WORK REQUEST: Transcribe the material from its first line onward, ending with the line that contains "Wanted: the spread" and adding nothing beyond it.

PROVIDED RECORDS:
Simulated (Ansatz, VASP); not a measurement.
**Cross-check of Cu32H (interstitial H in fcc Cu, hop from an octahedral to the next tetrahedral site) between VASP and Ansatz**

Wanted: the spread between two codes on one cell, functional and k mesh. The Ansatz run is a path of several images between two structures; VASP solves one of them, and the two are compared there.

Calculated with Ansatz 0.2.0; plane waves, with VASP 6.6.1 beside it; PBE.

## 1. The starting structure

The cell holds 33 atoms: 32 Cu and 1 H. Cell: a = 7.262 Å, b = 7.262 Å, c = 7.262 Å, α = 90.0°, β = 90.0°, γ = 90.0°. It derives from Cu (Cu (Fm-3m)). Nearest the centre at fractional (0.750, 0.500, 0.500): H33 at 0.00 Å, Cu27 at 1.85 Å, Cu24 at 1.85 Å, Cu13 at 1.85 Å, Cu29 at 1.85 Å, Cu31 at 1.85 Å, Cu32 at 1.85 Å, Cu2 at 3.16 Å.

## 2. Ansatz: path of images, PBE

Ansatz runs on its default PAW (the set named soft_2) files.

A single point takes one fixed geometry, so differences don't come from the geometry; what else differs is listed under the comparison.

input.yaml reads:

ANSWER SPACE:
Simulated (Ansatz, VASP); not a measurement.
**Cross-check of Cu32H (interstitial H in fcc Cu, hop from an octahedral to the next tetrahedral site) between VASP and Ansatz**

Wanted: the spread between two codes on one cell, functional and k mesh. The Ansatz run is a path of several images between two structures; VASP solves one of them, and the two are compared there.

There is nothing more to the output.